[[ Available data open ]]

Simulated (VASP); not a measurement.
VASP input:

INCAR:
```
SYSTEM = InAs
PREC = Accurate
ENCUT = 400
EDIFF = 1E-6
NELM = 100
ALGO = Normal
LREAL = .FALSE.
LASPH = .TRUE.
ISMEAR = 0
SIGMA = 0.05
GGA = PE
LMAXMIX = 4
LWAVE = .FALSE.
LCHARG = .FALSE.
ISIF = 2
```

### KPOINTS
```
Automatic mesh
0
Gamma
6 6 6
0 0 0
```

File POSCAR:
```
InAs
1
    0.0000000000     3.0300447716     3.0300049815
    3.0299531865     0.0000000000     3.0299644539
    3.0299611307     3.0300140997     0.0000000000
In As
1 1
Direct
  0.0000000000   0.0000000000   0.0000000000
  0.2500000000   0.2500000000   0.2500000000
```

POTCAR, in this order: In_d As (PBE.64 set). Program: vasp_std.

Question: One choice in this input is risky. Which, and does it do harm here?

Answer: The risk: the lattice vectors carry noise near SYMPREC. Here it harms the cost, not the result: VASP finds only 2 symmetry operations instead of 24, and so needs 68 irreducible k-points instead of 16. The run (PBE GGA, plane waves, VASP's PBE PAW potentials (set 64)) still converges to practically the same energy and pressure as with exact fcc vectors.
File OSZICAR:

[[ Available data closed ]]

• Work task
Transcribe the entries exactly.

• Task answer
Simulated (VASP); not a measurement.
VASP input:

INCAR:
```
SYSTEM = InAs
PREC = Accurate
ENCUT = 400
EDIFF = 1E-6
NELM = 100
ALGO = Normal
LREAL = .FALSE.
LASPH = .TRUE.
ISMEAR = 0
SIGMA = 0.05
GGA = PE
LMAXMIX = 4
LWAVE = .FALSE.
LCHARG = .FALSE.
ISIF = 2
```

### KPOINTS
```
Automatic mesh
0
Gamma
6 6 6
0 0 0
```

File POSCAR:
```
InAs
1
    0.0000000000     3.0300447716     3.0300049815
    3.0299531865     0.0000000000     3.0299644539
    3.0299611307     3.0300140997     0.0000000000
In As
1 1
Direct
  0.0000000000   0.0000000000   0.0000000000
  0.2500000000   0.2500000000   0.2500000000
```

POTCAR, in this order: In_d As (PBE.64 set). Program: vasp_std.

Question: One choice in this input is risky. Which, and does it do harm here?

Answer: The risk: the lattice vectors carry noise near SYMPREC. Here it harms the cost, not the result: VASP finds only 2 symmetry operations instead of 24, and so needs 68 irreducible k-points instead of 16. The run (PBE GGA, plane waves, VASP's PBE PAW potentials (set 64)) still converges to practically the same energy and pressure as with exact fcc vectors.
File OSZICAR:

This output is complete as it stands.